[Required action] Repeat back every line of the data, exactly.

[Extracted entries]
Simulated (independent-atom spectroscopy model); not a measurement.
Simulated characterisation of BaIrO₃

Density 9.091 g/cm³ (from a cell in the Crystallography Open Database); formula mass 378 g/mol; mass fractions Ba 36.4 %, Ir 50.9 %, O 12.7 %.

[Result]
Simulated (independent-atom spectroscopy model); not a measurement.
Simulated characterisation of BaIrO₃

Density 9.091 g/cm³ (from a cell in the Crystallography Open Database); formula mass 378 g/mol; mass fractions Ba 36.4 %, Ir 50.9 %, O 12.7 %.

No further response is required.